» **Assigned task**
Repeat the entries below exactly. Begin with the first line and end with the line that contains "# PtSeS in two plane-wave programs".

────────────────────────────────────────

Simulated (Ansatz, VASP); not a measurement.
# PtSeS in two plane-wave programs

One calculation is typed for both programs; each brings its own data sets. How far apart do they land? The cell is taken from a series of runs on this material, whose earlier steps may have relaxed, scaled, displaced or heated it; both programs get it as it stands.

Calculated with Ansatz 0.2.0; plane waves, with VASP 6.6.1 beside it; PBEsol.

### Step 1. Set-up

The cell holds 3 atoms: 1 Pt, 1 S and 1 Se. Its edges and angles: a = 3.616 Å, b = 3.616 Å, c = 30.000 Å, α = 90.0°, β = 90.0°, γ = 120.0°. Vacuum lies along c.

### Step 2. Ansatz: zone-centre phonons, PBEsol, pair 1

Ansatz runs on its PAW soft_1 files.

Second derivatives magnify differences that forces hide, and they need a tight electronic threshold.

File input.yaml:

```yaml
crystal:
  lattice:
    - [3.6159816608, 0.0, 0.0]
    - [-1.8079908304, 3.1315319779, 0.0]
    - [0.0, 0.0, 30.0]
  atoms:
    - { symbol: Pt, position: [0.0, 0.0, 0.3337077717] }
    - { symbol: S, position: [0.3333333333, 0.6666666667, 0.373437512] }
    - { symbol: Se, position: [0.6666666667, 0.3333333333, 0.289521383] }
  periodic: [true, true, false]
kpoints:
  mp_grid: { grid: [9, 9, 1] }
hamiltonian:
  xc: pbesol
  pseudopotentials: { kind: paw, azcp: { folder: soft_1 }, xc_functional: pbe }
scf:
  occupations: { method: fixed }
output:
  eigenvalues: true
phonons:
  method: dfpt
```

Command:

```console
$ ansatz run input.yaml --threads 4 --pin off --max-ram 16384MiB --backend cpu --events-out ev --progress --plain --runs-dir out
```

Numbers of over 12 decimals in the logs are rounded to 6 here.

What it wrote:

────────────────────────────────────────

» **Your solution**
Simulated (Ansatz, VASP); not a measurement.
# PtSeS in two plane-wave programs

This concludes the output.